- _ACTION ITEM_
This exercise calls for an exact copy of the data below.

- _SOURCE MATERIAL_
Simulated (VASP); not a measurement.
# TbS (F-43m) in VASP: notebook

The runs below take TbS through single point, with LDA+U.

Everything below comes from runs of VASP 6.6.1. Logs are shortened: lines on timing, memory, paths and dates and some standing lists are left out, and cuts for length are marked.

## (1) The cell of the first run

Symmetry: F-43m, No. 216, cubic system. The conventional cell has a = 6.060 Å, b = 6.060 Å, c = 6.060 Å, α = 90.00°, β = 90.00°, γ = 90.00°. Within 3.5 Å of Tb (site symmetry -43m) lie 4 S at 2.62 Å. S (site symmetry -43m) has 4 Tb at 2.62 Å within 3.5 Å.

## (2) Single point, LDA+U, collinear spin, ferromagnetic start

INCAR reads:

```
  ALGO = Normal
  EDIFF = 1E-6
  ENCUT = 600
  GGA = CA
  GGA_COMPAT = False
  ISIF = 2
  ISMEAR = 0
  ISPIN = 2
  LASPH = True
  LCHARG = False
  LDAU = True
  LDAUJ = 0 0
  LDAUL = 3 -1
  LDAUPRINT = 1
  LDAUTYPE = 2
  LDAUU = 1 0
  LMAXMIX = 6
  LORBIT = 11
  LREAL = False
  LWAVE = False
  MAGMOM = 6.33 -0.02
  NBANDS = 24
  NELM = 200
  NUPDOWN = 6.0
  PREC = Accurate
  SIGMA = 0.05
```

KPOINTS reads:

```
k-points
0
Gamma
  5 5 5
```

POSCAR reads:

- _ANSWER BOX_
Simulated (VASP); not a measurement.
# TbS (F-43m) in VASP: notebook

The runs below take TbS through single point, with LDA+U.

Everything below comes from runs of VASP 6.6.1. Logs are shortened: lines on timing, memory, paths and dates and some standing lists are left out, and cuts for length are marked.

## (1) The cell of the first run

Symmetry: F-43m, No. 216, cubic system. The conventional cell has a = 6.060 Å, b = 6.060 Å, c = 6.060 Å, α = 90.00°, β = 90.00°, γ = 90.00°. Within 3.5 Å of Tb (site symmetry -43m) lie 4 S at 2.62 Å. S (site symmetry -43m) has 4 Tb at 2.62 Å within 3.5 Å.

## (2) Single point, LDA+U, collinear spin, ferromagnetic start

INCAR reads:

```
  ALGO = Normal
  EDIFF = 1E-6
  ENCUT = 600
  GGA = CA
  GGA_COMPAT = False
  ISIF = 2
  ISMEAR = 0
  ISPIN = 2
  LASPH = True
  LCHARG = False
  LDAU = True
  LDAUJ = 0 0
  LDAUL = 3 -1
  LDAUPRINT = 1
  LDAUTYPE = 2
  LDAUU = 1 0
  LMAXMIX = 6
  LORBIT = 11
  LREAL = False
  LWAVE = False
  MAGMOM = 6.33 -0.02
  NBANDS = 24
  NELM = 200
  NUPDOWN = 6.0
  PREC = Accurate
  SIGMA = 0.05
```

KPOINTS reads:

```
k-points
0
Gamma
  5 5 5
```

POSCAR reads:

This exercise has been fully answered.